[Opening LISTED ENTRIES section]

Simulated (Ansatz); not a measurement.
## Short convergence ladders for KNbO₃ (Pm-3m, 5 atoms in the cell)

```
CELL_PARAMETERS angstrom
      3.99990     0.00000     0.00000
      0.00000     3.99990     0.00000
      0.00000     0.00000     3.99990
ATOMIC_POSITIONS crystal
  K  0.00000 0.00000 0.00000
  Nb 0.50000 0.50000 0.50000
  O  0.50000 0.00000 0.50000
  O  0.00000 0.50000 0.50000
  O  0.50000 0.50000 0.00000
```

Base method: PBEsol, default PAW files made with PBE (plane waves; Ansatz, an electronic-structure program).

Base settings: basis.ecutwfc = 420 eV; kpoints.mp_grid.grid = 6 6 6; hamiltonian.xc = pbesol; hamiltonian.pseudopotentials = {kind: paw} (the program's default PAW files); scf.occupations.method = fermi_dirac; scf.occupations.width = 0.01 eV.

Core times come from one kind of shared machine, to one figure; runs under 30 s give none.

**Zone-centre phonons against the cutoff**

[Closing LISTED ENTRIES section]

▶ [WORK ORDER] In the data above, find the line that contains "Base method: PBEsol, default", then reproduce exactly every line from the first line through that line.

▶ [YOUR RESPONSE]
Simulated (Ansatz); not a measurement.
## Short convergence ladders for KNbO₃ (Pm-3m, 5 atoms in the cell)

```
CELL_PARAMETERS angstrom
      3.99990     0.00000     0.00000
      0.00000     3.99990     0.00000
      0.00000     0.00000     3.99990
ATOMIC_POSITIONS crystal
  K  0.00000 0.00000 0.00000
  Nb 0.50000 0.50000 0.50000
  O  0.50000 0.00000 0.50000
  O  0.00000 0.50000 0.50000
  O  0.50000 0.50000 0.00000
```

Base method: PBEsol, default PAW files made with PBE (plane waves; Ansatz, an electronic-structure program).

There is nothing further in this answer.